*Data excerpts*.
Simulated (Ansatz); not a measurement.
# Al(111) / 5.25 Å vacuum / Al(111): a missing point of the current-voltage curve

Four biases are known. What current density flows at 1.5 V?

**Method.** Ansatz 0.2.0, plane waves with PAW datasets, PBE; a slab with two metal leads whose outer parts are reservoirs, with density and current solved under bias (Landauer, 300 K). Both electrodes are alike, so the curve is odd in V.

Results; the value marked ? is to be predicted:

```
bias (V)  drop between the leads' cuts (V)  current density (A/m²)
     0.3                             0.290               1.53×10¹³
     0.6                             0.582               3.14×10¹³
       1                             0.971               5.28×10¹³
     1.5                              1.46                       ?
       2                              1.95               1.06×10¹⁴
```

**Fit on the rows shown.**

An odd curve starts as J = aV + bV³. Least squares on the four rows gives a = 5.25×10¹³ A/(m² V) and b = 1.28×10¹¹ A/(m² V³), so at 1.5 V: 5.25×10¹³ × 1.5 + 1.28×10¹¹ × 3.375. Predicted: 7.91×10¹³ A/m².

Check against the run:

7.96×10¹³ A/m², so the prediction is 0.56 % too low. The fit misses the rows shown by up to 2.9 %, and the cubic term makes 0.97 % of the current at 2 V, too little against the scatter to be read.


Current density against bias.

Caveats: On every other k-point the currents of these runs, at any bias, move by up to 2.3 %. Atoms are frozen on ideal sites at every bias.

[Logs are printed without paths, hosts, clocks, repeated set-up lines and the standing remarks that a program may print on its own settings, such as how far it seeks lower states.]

*Required action*. Every record above must be duplicated exactly.

*Answer area*.
Simulated (Ansatz); not a measurement.
# Al(111) / 5.25 Å vacuum / Al(111): a missing point of the current-voltage curve

Four biases are known. What current density flows at 1.5 V?

**Method.** Ansatz 0.2.0, plane waves with PAW datasets, PBE; a slab with two metal leads whose outer parts are reservoirs, with density and current solved under bias (Landauer, 300 K). Both electrodes are alike, so the curve is odd in V.

Results; the value marked ? is to be predicted:

```
bias (V)  drop between the leads' cuts (V)  current density (A/m²)
     0.3                             0.290               1.53×10¹³
     0.6                             0.582               3.14×10¹³
       1                             0.971               5.28×10¹³
     1.5                              1.46                       ?
       2                              1.95               1.06×10¹⁴
```

**Fit on the rows shown.**

An odd curve starts as J = aV + bV³. Least squares on the four rows gives a = 5.25×10¹³ A/(m² V) and b = 1.28×10¹¹ A/(m² V³), so at 1.5 V: 5.25×10¹³ × 1.5 + 1.28×10¹¹ × 3.375. Predicted: 7.91×10¹³ A/m².

Check against the run:

7.96×10¹³ A/m², so the prediction is 0.56 % too low. The fit misses the rows shown by up to 2.9 %, and the cubic term makes 0.97 % of the current at 2 V, too little against the scatter to be read.


Current density against bias.

Caveats: On every other k-point the currents of these runs, at any bias, move by up to 2.3 %. Atoms are frozen on ideal sites at every bias.

[Logs are printed without paths, hosts, clocks, repeated set-up lines and the standing remarks that a program may print on its own settings, such as how far it seeks lower states.]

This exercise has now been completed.